#### Action item:
Return verbatim every line from the first line of the data below to the line that contains "Estimate by transition-state", inclusive, and no further.

#### Entries supplied:
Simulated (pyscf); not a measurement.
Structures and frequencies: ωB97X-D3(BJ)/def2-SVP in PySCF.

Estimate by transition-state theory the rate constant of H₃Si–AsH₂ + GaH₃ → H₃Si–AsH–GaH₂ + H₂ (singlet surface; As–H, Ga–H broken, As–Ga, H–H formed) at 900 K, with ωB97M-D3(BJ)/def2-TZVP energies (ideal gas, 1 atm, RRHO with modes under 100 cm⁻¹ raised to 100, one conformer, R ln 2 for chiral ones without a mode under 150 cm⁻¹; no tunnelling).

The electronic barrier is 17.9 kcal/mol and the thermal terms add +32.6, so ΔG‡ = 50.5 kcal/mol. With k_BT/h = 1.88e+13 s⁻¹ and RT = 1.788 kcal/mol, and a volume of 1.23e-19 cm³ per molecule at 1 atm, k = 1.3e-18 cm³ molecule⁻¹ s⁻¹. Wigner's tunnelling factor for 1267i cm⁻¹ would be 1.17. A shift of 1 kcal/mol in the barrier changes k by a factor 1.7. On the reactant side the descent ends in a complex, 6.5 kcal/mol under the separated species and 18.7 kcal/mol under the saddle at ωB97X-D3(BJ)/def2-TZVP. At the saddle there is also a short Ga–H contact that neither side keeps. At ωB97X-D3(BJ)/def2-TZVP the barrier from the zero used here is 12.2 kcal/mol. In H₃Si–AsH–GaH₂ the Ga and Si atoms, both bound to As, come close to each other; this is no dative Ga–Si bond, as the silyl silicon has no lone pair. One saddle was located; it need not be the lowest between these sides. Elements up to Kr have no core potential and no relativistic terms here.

#### Worked solution:
Simulated (pyscf); not a measurement.
Structures and frequencies: ωB97X-D3(BJ)/def2-SVP in PySCF.

Estimate by transition-state theory the rate constant of H₃Si–AsH₂ + GaH₃ → H₃Si–AsH–GaH₂ + H₂ (singlet surface; As–H, Ga–H broken, As–Ga, H–H formed) at 900 K, with ωB97M-D3(BJ)/def2-TZVP energies (ideal gas, 1 atm, RRHO with modes under 100 cm⁻¹ raised to 100, one conformer, R ln 2 for chiral ones without a mode under 150 cm⁻¹; no tunnelling).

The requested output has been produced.